Somewhere below, one line contains "- Free energy: -33193.1057" and a later line contains "- k-points at the start of the run: 7". Output those two lines and everything between them exactly, and nothing else.

──────── Data extract ────────
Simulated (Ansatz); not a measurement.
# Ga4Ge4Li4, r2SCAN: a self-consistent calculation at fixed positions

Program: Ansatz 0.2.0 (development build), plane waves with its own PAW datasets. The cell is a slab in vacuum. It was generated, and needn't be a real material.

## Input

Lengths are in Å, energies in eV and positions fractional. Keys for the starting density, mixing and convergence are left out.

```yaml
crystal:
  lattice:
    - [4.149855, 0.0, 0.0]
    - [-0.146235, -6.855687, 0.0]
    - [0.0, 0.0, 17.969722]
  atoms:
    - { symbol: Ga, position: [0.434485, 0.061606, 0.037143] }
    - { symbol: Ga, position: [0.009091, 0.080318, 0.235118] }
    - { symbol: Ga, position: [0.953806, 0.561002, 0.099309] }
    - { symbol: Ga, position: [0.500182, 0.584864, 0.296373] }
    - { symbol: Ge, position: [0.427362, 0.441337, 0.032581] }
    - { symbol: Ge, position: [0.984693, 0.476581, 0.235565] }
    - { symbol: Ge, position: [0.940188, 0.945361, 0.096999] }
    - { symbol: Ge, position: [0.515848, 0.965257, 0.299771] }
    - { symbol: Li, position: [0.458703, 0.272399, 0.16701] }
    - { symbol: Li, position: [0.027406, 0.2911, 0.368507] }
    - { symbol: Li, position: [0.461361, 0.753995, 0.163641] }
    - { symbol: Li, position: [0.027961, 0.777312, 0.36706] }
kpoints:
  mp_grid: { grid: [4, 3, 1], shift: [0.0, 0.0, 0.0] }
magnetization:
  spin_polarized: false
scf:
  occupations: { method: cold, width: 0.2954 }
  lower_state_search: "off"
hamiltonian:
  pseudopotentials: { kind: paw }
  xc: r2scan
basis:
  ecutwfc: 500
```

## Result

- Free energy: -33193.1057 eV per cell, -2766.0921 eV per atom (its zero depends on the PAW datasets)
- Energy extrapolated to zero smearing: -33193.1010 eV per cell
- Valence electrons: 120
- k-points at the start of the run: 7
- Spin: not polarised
────────

** Solution **
- Free energy: -33193.1057 eV per cell, -2766.0921 eV per atom (its zero depends on the PAW datasets)
- Energy extrapolated to zero smearing: -33193.1010 eV per cell
- Valence electrons: 120
- k-points at the start of the run: 7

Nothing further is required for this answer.